┄┄┄┄┄┄┄┄┄┄┄┄┄┄┄┄┄┄┄┄

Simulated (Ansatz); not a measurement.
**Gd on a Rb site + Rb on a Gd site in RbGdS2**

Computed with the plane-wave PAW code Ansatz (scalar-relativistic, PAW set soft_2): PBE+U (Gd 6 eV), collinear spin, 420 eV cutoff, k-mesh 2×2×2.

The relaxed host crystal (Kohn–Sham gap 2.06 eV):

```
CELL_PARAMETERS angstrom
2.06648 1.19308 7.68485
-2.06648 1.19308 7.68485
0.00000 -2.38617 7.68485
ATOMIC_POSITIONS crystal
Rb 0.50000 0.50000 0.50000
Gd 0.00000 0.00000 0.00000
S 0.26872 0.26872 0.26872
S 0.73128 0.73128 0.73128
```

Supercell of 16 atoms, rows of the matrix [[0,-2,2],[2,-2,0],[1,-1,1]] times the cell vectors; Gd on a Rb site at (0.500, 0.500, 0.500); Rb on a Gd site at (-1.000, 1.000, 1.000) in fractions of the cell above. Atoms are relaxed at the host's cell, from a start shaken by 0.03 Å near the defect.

┄┄┄┄┄┄┄┄┄┄┄┄┄┄┄┄┄┄┄┄

All of the entries should be output exactly as they appear above.

Simulated (Ansatz); not a measurement.
**Gd on a Rb site + Rb on a Gd site in RbGdS2**

Computed with the plane-wave PAW code Ansatz (scalar-relativistic, PAW set soft_2): PBE+U (Gd 6 eV), collinear spin, 420 eV cutoff, k-mesh 2×2×2.

The relaxed host crystal (Kohn–Sham gap 2.06 eV):

```
CELL_PARAMETERS angstrom
2.06648 1.19308 7.68485
-2.06648 1.19308 7.68485
0.00000 -2.38617 7.68485
ATOMIC_POSITIONS crystal
Rb 0.50000 0.50000 0.50000
Gd 0.00000 0.00000 0.00000
S 0.26872 0.26872 0.26872
S 0.73128 0.73128 0.73128
```

Supercell of 16 atoms, rows of the matrix [[0,-2,2],[2,-2,0],[1,-1,1]] times the cell vectors; Gd on a Rb site at (0.500, 0.500, 0.500); Rb on a Gd site at (-1.000, 1.000, 1.000) in fractions of the cell above. Atoms are relaxed at the host's cell, from a start shaken by 0.03 Å near the defect.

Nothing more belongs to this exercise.